◆ ASSIGNMENT
Print the lines that run from the line with "## Compressing TiMo" to the line with "What bulk modulus", keeping both end lines, exactly as they appear in the entries below, and nothing else.

* * * * * * *
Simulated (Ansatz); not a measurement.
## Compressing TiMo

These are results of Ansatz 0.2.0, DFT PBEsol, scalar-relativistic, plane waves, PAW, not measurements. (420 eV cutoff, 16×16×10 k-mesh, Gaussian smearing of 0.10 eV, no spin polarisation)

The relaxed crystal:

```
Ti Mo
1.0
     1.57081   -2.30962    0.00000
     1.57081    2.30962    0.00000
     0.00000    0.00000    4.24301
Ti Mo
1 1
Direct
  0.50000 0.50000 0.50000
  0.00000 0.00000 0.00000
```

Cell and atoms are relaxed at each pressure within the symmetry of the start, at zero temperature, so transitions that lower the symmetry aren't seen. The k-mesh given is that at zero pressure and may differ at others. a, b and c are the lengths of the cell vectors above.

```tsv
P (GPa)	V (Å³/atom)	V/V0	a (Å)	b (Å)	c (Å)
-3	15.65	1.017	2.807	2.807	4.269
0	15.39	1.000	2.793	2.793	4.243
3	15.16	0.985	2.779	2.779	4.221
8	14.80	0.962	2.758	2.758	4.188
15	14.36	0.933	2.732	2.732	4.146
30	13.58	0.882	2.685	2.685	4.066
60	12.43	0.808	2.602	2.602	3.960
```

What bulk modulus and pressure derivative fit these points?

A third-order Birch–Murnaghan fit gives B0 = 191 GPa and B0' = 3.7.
* * * * * * *

◆ TASK ANSWER
## Compressing TiMo

These are results of Ansatz 0.2.0, DFT PBEsol, scalar-relativistic, plane waves, PAW, not measurements. (420 eV cutoff, 16×16×10 k-mesh, Gaussian smearing of 0.10 eV, no spin polarisation)

The relaxed crystal:

```
Ti Mo
1.0
     1.57081   -2.30962    0.00000
     1.57081    2.30962    0.00000
     0.00000    0.00000    4.24301
Ti Mo
1 1
Direct
  0.50000 0.50000 0.50000
  0.00000 0.00000 0.00000
```

Cell and atoms are relaxed at each pressure within the symmetry of the start, at zero temperature, so transitions that lower the symmetry aren't seen. The k-mesh given is that at zero pressure and may differ at others. a, b and c are the lengths of the cell vectors above.

```tsv
P (GPa)	V (Å³/atom)	V/V0	a (Å)	b (Å)	c (Å)
-3	15.65	1.017	2.807	2.807	4.269
0	15.39	1.000	2.793	2.793	4.243
3	15.16	0.985	2.779	2.779	4.221
8	14.80	0.962	2.758	2.758	4.188
15	14.36	0.933	2.732	2.732	4.146
30	13.58	0.882	2.685	2.685	4.066
60	12.43	0.808	2.602	2.602	3.960
```

What bulk modulus and pressure derivative fit these points?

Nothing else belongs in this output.